▸ Work request
Start with the first line of the material. Repeat each line exactly through the one that contains "Geometry: PBE0-D3(BJ)/ma-def2-SVP.".

▸ Entries shown
------------

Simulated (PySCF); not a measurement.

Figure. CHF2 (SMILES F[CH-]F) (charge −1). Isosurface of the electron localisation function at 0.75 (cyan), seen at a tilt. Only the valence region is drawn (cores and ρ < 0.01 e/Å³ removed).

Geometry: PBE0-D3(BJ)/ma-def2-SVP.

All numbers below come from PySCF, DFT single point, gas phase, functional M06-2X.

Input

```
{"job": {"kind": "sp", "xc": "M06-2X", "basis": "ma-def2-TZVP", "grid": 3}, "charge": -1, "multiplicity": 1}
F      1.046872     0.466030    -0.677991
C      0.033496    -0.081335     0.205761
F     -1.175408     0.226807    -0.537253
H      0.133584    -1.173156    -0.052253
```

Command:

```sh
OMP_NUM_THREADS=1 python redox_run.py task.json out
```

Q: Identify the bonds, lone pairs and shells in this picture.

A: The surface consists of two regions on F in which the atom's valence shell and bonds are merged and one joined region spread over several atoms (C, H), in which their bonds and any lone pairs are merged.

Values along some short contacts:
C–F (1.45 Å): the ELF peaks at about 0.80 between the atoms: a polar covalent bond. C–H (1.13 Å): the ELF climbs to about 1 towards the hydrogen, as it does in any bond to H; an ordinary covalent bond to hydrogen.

------------

▸ Answer box
Simulated (PySCF); not a measurement.

Figure. CHF2 (SMILES F[CH-]F) (charge −1). Isosurface of the electron localisation function at 0.75 (cyan), seen at a tilt. Only the valence region is drawn (cores and ρ < 0.01 e/Å³ removed).

Geometry: PBE0-D3(BJ)/ma-def2-SVP.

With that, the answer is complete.